* **ASSIGNED TASK**: Can you return the records below exactly as they stand, but only from the first line through the one with "It is then changed"?

<<<<
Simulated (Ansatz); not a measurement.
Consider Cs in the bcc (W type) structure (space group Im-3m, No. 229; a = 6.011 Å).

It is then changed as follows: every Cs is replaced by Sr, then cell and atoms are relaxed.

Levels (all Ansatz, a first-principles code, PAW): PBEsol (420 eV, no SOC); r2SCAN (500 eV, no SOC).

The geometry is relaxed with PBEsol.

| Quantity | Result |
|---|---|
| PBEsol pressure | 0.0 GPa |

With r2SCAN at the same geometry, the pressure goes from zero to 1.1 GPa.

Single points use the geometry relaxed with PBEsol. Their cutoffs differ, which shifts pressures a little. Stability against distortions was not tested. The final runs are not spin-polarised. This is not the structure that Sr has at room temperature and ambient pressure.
>>>>

* **EXERCISE ANSWER**:
Simulated (Ansatz); not a measurement.
Consider Cs in the bcc (W type) structure (space group Im-3m, No. 229; a = 6.011 Å).

It is then changed as follows: every Cs is replaced by Sr, then cell and atoms are relaxed.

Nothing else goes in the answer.